** Information given **
++++++++++++++++++++

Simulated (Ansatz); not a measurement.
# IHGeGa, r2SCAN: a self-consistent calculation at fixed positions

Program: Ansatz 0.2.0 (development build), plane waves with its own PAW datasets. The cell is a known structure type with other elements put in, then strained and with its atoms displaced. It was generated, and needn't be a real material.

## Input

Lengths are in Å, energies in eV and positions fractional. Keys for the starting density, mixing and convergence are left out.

++++++++++++++++++++

** Task item **
Retype each line of the material above exactly.

** Written response **
Simulated (Ansatz); not a measurement.
# IHGeGa, r2SCAN: a self-consistent calculation at fixed positions

Program: Ansatz 0.2.0 (development build), plane waves with its own PAW datasets. The cell is a known structure type with other elements put in, then strained and with its atoms displaced. It was generated, and needn't be a real material.

## Input

Lengths are in Å, energies in eV and positions fractional. Keys for the starting density, mixing and convergence are left out.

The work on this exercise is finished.